┄┄┄┄┄┄

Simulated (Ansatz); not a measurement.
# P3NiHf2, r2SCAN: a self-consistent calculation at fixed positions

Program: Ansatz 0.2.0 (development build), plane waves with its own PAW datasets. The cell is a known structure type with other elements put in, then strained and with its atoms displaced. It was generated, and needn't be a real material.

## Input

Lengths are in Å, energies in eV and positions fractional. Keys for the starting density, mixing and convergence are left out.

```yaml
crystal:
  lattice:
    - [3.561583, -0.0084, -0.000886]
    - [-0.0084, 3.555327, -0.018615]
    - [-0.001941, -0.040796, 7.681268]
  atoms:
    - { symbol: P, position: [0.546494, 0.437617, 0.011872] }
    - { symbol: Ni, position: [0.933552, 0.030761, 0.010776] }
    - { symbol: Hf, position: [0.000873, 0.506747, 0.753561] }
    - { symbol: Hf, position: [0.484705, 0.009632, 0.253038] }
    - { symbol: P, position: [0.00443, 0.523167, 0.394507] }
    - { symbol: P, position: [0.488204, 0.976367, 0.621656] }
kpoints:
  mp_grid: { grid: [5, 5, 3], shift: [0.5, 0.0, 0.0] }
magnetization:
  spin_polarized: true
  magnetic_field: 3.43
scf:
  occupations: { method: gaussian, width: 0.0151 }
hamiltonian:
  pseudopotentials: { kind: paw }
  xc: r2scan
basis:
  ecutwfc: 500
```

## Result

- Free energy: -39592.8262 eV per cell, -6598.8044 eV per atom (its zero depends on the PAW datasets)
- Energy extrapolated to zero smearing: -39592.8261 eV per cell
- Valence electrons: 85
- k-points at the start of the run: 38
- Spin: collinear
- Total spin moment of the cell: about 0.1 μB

┄┄┄┄┄┄

* **Work order**:
All of the entries above need to be reproduced exactly.

* **Answer box**:
Simulated (Ansatz); not a measurement.
# P3NiHf2, r2SCAN: a self-consistent calculation at fixed positions

Program: Ansatz 0.2.0 (development build), plane waves with its own PAW datasets. The cell is a known structure type with other elements put in, then strained and with its atoms displaced. It was generated, and needn't be a real material.

## Input

Lengths are in Å, energies in eV and positions fractional. Keys for the starting density, mixing and convergence are left out.

```yaml
crystal:
  lattice:
    - [3.561583, -0.0084, -0.000886]
    - [-0.0084, 3.555327, -0.018615]
    - [-0.001941, -0.040796, 7.681268]
  atoms:
    - { symbol: P, position: [0.546494, 0.437617, 0.011872] }
    - { symbol: Ni, position: [0.933552, 0.030761, 0.010776] }
    - { symbol: Hf, position: [0.000873, 0.506747, 0.753561] }
    - { symbol: Hf, position: [0.484705, 0.009632, 0.253038] }
    - { symbol: P, position: [0.00443, 0.523167, 0.394507] }
    - { symbol: P, position: [0.488204, 0.976367, 0.621656] }
kpoints:
  mp_grid: { grid: [5, 5, 3], shift: [0.5, 0.0, 0.0] }
magnetization:
  spin_polarized: true
  magnetic_field: 3.43
scf:
  occupations: { method: gaussian, width: 0.0151 }
hamiltonian:
  pseudopotentials: { kind: paw }
  xc: r2scan
basis:
  ecutwfc: 500
```

## Result

- Free energy: -39592.8262 eV per cell, -6598.8044 eV per atom (its zero depends on the PAW datasets)
- Energy extrapolated to zero smearing: -39592.8261 eV per cell
- Valence electrons: 85
- k-points at the start of the run: 38
- Spin: collinear
- Total spin moment of the cell: about 0.1 μB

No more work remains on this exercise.